> _Requirement_
Return the entries in their entirety, precisely as given.

Segment Start: Provided records

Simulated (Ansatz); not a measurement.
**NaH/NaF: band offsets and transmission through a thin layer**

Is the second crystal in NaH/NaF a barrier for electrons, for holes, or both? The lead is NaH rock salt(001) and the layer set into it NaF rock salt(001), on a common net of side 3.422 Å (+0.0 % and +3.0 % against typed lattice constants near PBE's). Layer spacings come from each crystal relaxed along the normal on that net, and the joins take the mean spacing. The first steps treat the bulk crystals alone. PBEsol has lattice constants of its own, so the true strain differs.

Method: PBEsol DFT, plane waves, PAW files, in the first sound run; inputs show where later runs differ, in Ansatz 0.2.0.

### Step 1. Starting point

Segment End: Provided records

> _Result_
Simulated (Ansatz); not a measurement.
**NaH/NaF: band offsets and transmission through a thin layer**

Is the second crystal in NaH/NaF a barrier for electrons, for holes, or both? The lead is NaH rock salt(001) and the layer set into it NaF rock salt(001), on a common net of side 3.422 Å (+0.0 % and +3.0 % against typed lattice constants near PBE's). Layer spacings come from each crystal relaxed along the normal on that net, and the joins take the mean spacing. The first steps treat the bulk crystals alone. PBEsol has lattice constants of its own, so the true strain differs.

Method: PBEsol DFT, plane waves, PAW files, in the first sound run; inputs show where later runs differ, in Ansatz 0.2.0.

### Step 1. Starting point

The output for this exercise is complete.